### DATA RECORDS
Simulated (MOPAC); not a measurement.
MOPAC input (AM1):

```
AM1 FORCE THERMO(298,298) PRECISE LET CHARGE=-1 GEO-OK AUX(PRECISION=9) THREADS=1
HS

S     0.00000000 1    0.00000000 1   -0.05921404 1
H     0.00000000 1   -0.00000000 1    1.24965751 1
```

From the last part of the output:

### WORK REQUEST
Please return all of the entries shown above, exactly as they stand.

### EXERCISE ANSWER
Simulated (MOPAC); not a measurement.
MOPAC input (AM1):

```
AM1 FORCE THERMO(298,298) PRECISE LET CHARGE=-1 GEO-OK AUX(PRECISION=9) THREADS=1
HS

S     0.00000000 1    0.00000000 1   -0.05921404 1
H     0.00000000 1   -0.00000000 1    1.24965751 1
```

From the last part of the output:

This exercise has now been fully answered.